**Extracted data**
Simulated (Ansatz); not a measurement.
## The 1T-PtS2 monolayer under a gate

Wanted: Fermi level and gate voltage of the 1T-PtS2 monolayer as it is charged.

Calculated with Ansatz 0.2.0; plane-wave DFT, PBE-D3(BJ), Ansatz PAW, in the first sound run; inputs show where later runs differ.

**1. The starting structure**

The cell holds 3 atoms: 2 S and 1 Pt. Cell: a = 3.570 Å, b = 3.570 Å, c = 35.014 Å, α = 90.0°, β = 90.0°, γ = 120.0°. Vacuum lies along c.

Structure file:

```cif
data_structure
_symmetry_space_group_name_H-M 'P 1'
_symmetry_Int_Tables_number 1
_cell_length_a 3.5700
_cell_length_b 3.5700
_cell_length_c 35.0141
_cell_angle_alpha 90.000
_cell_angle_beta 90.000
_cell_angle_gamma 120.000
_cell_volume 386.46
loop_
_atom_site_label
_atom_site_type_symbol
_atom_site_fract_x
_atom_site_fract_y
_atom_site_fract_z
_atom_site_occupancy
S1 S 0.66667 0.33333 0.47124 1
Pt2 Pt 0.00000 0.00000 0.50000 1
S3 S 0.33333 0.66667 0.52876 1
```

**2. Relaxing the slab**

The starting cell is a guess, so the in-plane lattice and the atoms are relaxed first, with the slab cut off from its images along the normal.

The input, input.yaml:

**Work order**
Working from the material above, restate word for word the lines between the line with "Relaxing the slab**" and the line with "The starting cell", both included, and only those.

**Result**
**2. Relaxing the slab**

The starting cell is a guess, so the in-plane lattice and the atoms are relaxed first, with the slab cut off from its images along the normal.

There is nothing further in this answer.